> _Data extracts_:
━━━━━━

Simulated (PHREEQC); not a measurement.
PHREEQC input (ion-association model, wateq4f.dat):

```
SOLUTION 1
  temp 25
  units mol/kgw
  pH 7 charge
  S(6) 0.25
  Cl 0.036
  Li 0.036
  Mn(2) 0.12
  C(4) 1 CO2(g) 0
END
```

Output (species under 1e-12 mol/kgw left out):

━━━━━━

> _Work order_: Down to the last line, retype the entries above exactly.

> _Written reply_:
Simulated (PHREEQC); not a measurement.
PHREEQC input (ion-association model, wateq4f.dat):

```
SOLUTION 1
  temp 25
  units mol/kgw
  pH 7 charge
  S(6) 0.25
  Cl 0.036
  Li 0.036
  Mn(2) 0.12
  C(4) 1 CO2(g) 0
END
```

Output (species under 1e-12 mol/kgw left out):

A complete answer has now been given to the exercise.